■ **Provided information**

Content starts

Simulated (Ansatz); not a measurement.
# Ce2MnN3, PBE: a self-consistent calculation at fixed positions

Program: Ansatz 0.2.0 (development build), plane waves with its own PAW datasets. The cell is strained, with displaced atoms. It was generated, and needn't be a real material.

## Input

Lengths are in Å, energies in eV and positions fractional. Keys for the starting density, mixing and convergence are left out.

Content ends

■ **Required action**
Could you output every record above exactly as written?

■ **Written answer**
Simulated (Ansatz); not a measurement.
# Ce2MnN3, PBE: a self-consistent calculation at fixed positions

Program: Ansatz 0.2.0 (development build), plane waves with its own PAW datasets. The cell is strained, with displaced atoms. It was generated, and needn't be a real material.

## Input

Lengths are in Å, energies in eV and positions fractional. Keys for the starting density, mixing and convergence are left out.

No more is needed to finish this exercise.